- Excerpted records -
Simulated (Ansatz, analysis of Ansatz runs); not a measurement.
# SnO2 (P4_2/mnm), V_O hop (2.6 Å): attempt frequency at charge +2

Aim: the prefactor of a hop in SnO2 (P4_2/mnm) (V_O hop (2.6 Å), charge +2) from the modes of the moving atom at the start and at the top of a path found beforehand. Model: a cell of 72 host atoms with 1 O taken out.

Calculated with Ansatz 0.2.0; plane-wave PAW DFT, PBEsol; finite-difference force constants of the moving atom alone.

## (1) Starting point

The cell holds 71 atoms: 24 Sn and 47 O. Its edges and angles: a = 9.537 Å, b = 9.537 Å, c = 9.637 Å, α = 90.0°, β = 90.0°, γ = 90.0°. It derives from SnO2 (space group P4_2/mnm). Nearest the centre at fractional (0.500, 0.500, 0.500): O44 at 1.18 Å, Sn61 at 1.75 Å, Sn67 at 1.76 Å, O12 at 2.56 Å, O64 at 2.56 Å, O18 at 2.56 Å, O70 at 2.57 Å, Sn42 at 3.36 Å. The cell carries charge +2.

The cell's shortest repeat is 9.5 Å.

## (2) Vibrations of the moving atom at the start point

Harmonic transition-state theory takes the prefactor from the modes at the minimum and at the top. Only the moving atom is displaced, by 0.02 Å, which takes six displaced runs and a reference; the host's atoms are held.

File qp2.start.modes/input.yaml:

- Work order -
Output all entries again exactly; no line may be altered.

- Task answer -
Simulated (Ansatz, analysis of Ansatz runs); not a measurement.
# SnO2 (P4_2/mnm), V_O hop (2.6 Å): attempt frequency at charge +2

Aim: the prefactor of a hop in SnO2 (P4_2/mnm) (V_O hop (2.6 Å), charge +2) from the modes of the moving atom at the start and at the top of a path found beforehand. Model: a cell of 72 host atoms with 1 O taken out.

Calculated with Ansatz 0.2.0; plane-wave PAW DFT, PBEsol; finite-difference force constants of the moving atom alone.

## (1) Starting point

The cell holds 71 atoms: 24 Sn and 47 O. Its edges and angles: a = 9.537 Å, b = 9.537 Å, c = 9.637 Å, α = 90.0°, β = 90.0°, γ = 90.0°. It derives from SnO2 (space group P4_2/mnm). Nearest the centre at fractional (0.500, 0.500, 0.500): O44 at 1.18 Å, Sn61 at 1.75 Å, Sn67 at 1.76 Å, O12 at 2.56 Å, O64 at 2.56 Å, O18 at 2.56 Å, O70 at 2.57 Å, Sn42 at 3.36 Å. The cell carries charge +2.

The cell's shortest repeat is 9.5 Å.

## (2) Vibrations of the moving atom at the start point

Harmonic transition-state theory takes the prefactor from the modes at the minimum and at the top. Only the moving atom is displaced, by 0.02 Å, which takes six displaced runs and a reference; the host's atoms are held.

File qp2.start.modes/input.yaml:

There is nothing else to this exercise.